• **Brief**: All records are to be restated exactly, each line as it reads.

• **Given information**:
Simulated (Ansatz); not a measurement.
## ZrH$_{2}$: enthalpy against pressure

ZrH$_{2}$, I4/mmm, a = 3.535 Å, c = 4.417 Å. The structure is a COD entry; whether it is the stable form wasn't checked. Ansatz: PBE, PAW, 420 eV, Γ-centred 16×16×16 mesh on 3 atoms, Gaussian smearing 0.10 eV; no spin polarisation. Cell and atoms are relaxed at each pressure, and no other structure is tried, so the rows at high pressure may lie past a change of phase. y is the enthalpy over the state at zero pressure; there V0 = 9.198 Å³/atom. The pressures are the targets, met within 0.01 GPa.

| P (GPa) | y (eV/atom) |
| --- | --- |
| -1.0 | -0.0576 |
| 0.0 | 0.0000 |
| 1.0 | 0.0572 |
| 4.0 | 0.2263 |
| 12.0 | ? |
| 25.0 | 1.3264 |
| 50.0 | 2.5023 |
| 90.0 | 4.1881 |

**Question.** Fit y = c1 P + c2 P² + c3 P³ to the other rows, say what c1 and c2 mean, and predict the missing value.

• **Reply**:
Simulated (Ansatz); not a measurement.
## ZrH$_{2}$: enthalpy against pressure

ZrH$_{2}$, I4/mmm, a = 3.535 Å, c = 4.417 Å. The structure is a COD entry; whether it is the stable form wasn't checked. Ansatz: PBE, PAW, 420 eV, Γ-centred 16×16×16 mesh on 3 atoms, Gaussian smearing 0.10 eV; no spin polarisation. Cell and atoms are relaxed at each pressure, and no other structure is tried, so the rows at high pressure may lie past a change of phase. y is the enthalpy over the state at zero pressure; there V0 = 9.198 Å³/atom. The pressures are the targets, met within 0.01 GPa.

| P (GPa) | y (eV/atom) |
| --- | --- |
| -1.0 | -0.0576 |
| 0.0 | 0.0000 |
| 1.0 | 0.0572 |
| 4.0 | 0.2263 |
| 12.0 | ? |
| 25.0 | 1.3264 |
| 50.0 | 2.5023 |
| 90.0 | 4.1881 |

**Question.** Fit y = c1 P + c2 P² + c3 P³ to the other rows, say what c1 and c2 mean, and predict the missing value.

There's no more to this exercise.